Work item: Print the lines of the data, starting with the first, up to and including the line where "Amorphous Si, 512" appears.

******

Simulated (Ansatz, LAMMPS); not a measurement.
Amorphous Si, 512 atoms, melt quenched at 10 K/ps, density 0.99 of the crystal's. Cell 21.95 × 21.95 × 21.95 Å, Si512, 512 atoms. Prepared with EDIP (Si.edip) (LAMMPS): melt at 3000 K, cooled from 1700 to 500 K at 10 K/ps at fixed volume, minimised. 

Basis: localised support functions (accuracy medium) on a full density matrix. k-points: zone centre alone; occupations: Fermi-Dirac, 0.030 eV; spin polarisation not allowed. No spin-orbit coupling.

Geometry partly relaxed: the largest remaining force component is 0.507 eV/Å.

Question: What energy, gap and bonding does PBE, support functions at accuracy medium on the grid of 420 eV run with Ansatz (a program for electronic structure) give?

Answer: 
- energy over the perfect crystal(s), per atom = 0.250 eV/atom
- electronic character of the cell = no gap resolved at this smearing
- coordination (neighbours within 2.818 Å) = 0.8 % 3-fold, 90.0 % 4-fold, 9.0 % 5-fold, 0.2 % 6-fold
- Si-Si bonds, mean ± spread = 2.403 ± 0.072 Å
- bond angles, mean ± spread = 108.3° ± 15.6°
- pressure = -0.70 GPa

******

Problem solution:
Simulated (Ansatz, LAMMPS); not a measurement.
Amorphous Si, 512 atoms, melt quenched at 10 K/ps, density 0.99 of the crystal's. Cell 21.95 × 21.95 × 21.95 Å, Si512, 512 atoms. Prepared with EDIP (Si.edip) (LAMMPS): melt at 3000 K, cooled from 1700 to 500 K at 10 K/ps at fixed volume, minimised. 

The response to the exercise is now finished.